▸ **Brief**: Set down word for word each line from the start of the listing through the line that contains "# Sm2Ga2Nb4, r2SCAN: a", both included.

━━━ Data extract

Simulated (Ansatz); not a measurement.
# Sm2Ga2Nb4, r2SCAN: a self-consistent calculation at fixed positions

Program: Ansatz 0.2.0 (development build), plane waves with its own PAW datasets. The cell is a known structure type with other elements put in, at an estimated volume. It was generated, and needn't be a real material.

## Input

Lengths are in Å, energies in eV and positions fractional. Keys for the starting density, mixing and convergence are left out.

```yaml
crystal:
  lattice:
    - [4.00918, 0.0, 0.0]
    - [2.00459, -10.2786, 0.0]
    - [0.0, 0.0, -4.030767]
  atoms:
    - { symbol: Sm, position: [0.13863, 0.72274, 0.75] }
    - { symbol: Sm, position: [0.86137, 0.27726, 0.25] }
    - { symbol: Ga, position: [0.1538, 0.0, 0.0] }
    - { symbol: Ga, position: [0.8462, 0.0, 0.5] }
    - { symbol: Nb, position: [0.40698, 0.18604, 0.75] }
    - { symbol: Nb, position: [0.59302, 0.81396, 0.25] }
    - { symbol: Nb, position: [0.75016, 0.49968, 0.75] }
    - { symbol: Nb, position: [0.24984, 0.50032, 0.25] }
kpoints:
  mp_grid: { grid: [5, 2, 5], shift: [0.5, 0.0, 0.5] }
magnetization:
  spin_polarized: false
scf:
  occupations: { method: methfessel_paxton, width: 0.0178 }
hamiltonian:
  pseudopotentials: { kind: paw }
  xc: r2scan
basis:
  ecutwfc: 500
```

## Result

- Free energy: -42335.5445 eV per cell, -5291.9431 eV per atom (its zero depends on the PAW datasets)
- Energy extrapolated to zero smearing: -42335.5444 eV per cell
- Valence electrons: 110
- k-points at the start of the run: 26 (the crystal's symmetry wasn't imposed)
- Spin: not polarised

━━━━━━

▸ **Exercise result**:
Simulated (Ansatz); not a measurement.
# Sm2Ga2Nb4, r2SCAN: a self-consistent calculation at fixed positions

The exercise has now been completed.